REQUIRED ACTION: Transcribe only part of the material below: the lines from the one containing "Alike in both" through the one containing "Ansatz 0.2.0 |", inclusive, exactly as written.

DATA SHOWN:
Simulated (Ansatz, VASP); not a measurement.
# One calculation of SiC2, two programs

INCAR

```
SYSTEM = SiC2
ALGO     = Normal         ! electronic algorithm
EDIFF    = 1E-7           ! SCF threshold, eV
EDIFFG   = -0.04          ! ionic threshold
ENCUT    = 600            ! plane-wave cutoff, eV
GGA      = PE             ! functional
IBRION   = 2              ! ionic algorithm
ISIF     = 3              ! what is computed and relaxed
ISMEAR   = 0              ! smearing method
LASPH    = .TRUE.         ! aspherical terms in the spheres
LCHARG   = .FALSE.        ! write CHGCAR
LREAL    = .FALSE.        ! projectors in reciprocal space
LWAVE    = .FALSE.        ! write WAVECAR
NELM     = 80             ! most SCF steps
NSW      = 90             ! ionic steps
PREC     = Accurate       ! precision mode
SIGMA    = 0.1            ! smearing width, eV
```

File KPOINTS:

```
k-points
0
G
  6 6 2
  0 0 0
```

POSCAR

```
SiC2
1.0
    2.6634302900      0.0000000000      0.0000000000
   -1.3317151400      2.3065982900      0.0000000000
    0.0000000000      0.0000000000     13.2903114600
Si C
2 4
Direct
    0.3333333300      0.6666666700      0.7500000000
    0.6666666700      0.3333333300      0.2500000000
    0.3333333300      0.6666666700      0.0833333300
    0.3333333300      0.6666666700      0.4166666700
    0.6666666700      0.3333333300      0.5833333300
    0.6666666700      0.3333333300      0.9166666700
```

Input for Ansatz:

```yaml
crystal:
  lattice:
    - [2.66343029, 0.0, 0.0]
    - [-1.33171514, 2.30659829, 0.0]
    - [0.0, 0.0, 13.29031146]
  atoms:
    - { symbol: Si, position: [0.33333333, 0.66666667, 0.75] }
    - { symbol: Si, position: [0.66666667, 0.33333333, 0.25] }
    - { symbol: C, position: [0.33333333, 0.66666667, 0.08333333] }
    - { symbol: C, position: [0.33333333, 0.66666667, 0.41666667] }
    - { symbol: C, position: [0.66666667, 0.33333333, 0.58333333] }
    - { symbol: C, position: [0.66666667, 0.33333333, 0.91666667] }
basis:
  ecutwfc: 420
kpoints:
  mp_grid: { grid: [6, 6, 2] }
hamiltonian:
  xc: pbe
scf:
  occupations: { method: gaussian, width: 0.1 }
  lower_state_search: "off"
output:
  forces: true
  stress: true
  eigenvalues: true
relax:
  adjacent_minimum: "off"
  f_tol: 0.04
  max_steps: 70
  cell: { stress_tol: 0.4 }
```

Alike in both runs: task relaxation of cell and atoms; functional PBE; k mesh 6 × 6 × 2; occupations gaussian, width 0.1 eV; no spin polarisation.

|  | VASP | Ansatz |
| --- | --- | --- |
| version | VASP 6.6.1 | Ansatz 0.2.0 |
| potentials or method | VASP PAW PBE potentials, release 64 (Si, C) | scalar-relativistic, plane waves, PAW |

EXERCISE ANSWER:
Alike in both runs: task relaxation of cell and atoms; functional PBE; k mesh 6 × 6 × 2; occupations gaussian, width 0.1 eV; no spin polarisation.

|  | VASP | Ansatz |
| --- | --- | --- |
| version | VASP 6.6.1 | Ansatz 0.2.0 |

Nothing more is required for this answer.